Work item
Word for word, transcribe the material below from its first line to the line with "Question: What is", both included.

Record excerpts
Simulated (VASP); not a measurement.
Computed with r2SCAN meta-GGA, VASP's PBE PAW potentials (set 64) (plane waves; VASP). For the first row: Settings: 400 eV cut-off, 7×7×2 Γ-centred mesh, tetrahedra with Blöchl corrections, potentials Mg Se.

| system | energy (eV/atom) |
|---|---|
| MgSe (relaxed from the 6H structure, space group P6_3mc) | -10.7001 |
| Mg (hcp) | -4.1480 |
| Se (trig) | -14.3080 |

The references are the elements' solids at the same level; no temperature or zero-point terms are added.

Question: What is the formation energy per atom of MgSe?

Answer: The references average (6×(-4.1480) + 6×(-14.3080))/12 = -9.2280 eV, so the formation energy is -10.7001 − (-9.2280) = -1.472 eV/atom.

Task answer
Simulated (VASP); not a measurement.
Computed with r2SCAN meta-GGA, VASP's PBE PAW potentials (set 64) (plane waves; VASP). For the first row: Settings: 400 eV cut-off, 7×7×2 Γ-centred mesh, tetrahedra with Blöchl corrections, potentials Mg Se.

| system | energy (eV/atom) |
|---|---|
| MgSe (relaxed from the 6H structure, space group P6_3mc) | -10.7001 |
| Mg (hcp) | -4.1480 |
| Se (trig) | -14.3080 |

The references are the elements' solids at the same level; no temperature or zero-point terms are added.

Question: What is the formation energy per atom of MgSe?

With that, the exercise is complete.